Top of Data extracts
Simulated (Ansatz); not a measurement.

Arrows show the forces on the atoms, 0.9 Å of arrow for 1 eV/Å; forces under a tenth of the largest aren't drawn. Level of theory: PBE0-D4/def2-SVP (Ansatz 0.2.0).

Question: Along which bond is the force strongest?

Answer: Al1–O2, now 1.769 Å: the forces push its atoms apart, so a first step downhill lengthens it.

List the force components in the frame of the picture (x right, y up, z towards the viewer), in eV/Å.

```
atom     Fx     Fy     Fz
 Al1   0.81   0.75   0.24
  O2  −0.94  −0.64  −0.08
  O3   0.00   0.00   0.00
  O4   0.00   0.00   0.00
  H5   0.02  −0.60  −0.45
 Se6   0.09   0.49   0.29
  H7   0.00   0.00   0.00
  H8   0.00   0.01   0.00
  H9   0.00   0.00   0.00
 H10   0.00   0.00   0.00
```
Bottom of Data extracts

## Work request:
Copy out the entries exactly. Begin at the first line and end with the line that has "Answer: Al1–O2, now".

## Answer area:
Simulated (Ansatz); not a measurement.

Arrows show the forces on the atoms, 0.9 Å of arrow for 1 eV/Å; forces under a tenth of the largest aren't drawn. Level of theory: PBE0-D4/def2-SVP (Ansatz 0.2.0).

Question: Along which bond is the force strongest?

Answer: Al1–O2, now 1.769 Å: the forces push its atoms apart, so a first step downhill lengthens it.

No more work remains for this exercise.